** DATA UNDER STUDY follows **
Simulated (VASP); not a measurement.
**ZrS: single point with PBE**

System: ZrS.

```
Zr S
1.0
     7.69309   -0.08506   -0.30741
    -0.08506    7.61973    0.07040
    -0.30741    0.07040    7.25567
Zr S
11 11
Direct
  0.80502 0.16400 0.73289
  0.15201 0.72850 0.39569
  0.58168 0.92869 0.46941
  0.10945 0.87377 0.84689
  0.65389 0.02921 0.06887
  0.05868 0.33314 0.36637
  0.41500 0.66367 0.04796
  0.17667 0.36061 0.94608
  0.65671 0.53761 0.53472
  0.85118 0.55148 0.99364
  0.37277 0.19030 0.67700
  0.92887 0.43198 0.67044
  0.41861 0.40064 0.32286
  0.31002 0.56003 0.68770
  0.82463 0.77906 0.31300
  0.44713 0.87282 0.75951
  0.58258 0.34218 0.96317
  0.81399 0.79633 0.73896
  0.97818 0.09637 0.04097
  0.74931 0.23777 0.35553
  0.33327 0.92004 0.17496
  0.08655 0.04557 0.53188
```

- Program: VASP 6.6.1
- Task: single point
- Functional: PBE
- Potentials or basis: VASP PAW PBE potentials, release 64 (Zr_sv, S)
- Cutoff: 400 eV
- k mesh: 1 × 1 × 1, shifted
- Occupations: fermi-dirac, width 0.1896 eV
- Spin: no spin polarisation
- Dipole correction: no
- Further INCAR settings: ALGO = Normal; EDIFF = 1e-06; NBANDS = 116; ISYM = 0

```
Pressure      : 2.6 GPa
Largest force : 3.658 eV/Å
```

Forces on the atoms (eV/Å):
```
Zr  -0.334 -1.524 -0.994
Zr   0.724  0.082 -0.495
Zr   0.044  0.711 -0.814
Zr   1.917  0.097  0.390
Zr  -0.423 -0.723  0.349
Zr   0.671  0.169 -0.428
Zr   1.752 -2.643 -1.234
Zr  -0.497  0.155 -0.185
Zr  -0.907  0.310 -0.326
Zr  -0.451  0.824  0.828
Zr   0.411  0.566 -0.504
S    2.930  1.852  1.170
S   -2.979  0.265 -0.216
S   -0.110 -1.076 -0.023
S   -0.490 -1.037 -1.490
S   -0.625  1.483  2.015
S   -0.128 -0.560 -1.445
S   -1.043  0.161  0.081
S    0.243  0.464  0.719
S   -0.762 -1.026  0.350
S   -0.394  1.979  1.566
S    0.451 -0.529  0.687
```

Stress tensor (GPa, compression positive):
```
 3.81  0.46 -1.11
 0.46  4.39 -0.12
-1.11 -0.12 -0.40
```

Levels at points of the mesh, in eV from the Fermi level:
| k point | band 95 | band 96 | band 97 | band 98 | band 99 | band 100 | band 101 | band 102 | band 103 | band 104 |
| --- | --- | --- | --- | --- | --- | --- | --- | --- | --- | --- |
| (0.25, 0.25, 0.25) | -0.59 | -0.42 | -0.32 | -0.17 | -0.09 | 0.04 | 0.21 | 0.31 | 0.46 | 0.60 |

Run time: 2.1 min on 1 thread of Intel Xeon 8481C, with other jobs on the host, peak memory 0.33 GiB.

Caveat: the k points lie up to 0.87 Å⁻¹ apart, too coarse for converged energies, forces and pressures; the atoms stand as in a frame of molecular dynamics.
** End of DATA UNDER STUDY **

- _WORK ITEM_
Return nothing but the lines from the first line of the listing through the line with "103 | band 104 |", please, keeping every one of them unchanged.

- _PROBLEM SOLUTION_
Simulated (VASP); not a measurement.
**ZrS: single point with PBE**

System: ZrS.

```
Zr S
1.0
     7.69309   -0.08506   -0.30741
    -0.08506    7.61973    0.07040
    -0.30741    0.07040    7.25567
Zr S
11 11
Direct
  0.80502 0.16400 0.73289
  0.15201 0.72850 0.39569
  0.58168 0.92869 0.46941
  0.10945 0.87377 0.84689
  0.65389 0.02921 0.06887
  0.05868 0.33314 0.36637
  0.41500 0.66367 0.04796
  0.17667 0.36061 0.94608
  0.65671 0.53761 0.53472
  0.85118 0.55148 0.99364
  0.37277 0.19030 0.67700
  0.92887 0.43198 0.67044
  0.41861 0.40064 0.32286
  0.31002 0.56003 0.68770
  0.82463 0.77906 0.31300
  0.44713 0.87282 0.75951
  0.58258 0.34218 0.96317
  0.81399 0.79633 0.73896
  0.97818 0.09637 0.04097
  0.74931 0.23777 0.35553
  0.33327 0.92004 0.17496
  0.08655 0.04557 0.53188
```

- Program: VASP 6.6.1
- Task: single point
- Functional: PBE
- Potentials or basis: VASP PAW PBE potentials, release 64 (Zr_sv, S)
- Cutoff: 400 eV
- k mesh: 1 × 1 × 1, shifted
- Occupations: fermi-dirac, width 0.1896 eV
- Spin: no spin polarisation
- Dipole correction: no
- Further INCAR settings: ALGO = Normal; EDIFF = 1e-06; NBANDS = 116; ISYM = 0

```
Pressure      : 2.6 GPa
Largest force : 3.658 eV/Å
```

Forces on the atoms (eV/Å):
```
Zr  -0.334 -1.524 -0.994
Zr   0.724  0.082 -0.495
Zr   0.044  0.711 -0.814
Zr   1.917  0.097  0.390
Zr  -0.423 -0.723  0.349
Zr   0.671  0.169 -0.428
Zr   1.752 -2.643 -1.234
Zr  -0.497  0.155 -0.185
Zr  -0.907  0.310 -0.326
Zr  -0.451  0.824  0.828
Zr   0.411  0.566 -0.504
S    2.930  1.852  1.170
S   -2.979  0.265 -0.216
S   -0.110 -1.076 -0.023
S   -0.490 -1.037 -1.490
S   -0.625  1.483  2.015
S   -0.128 -0.560 -1.445
S   -1.043  0.161  0.081
S    0.243  0.464  0.719
S   -0.762 -1.026  0.350
S   -0.394  1.979  1.566
S    0.451 -0.529  0.687
```

Stress tensor (GPa, compression positive):
```
 3.81  0.46 -1.11
 0.46  4.39 -0.12
-1.11 -0.12 -0.40
```

Levels at points of the mesh, in eV from the Fermi level:
| k point | band 95 | band 96 | band 97 | band 98 | band 99 | band 100 | band 101 | band 102 | band 103 | band 104 |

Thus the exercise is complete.